Information
- Opening Delimiter -
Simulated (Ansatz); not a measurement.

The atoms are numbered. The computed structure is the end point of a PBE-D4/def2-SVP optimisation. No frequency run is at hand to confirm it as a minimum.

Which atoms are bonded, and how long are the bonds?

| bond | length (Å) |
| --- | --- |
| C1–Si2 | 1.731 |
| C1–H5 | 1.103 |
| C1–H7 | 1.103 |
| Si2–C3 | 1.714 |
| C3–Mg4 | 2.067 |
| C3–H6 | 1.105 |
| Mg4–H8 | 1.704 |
- Closing Delimiter -

Assigned task
Could you please retype the lines from the start of the data through the line with "C3–H6 | 1.105 |", both included, and nothing else?

Task answer
Simulated (Ansatz); not a measurement.

The atoms are numbered. The computed structure is the end point of a PBE-D4/def2-SVP optimisation. No frequency run is at hand to confirm it as a minimum.

Which atoms are bonded, and how long are the bonds?

| bond | length (Å) |
| --- | --- |
| C1–Si2 | 1.731 |
| C1–H5 | 1.103 |
| C1–H7 | 1.103 |
| Si2–C3 | 1.714 |
| C3–Mg4 | 2.067 |
| C3–H6 | 1.105 |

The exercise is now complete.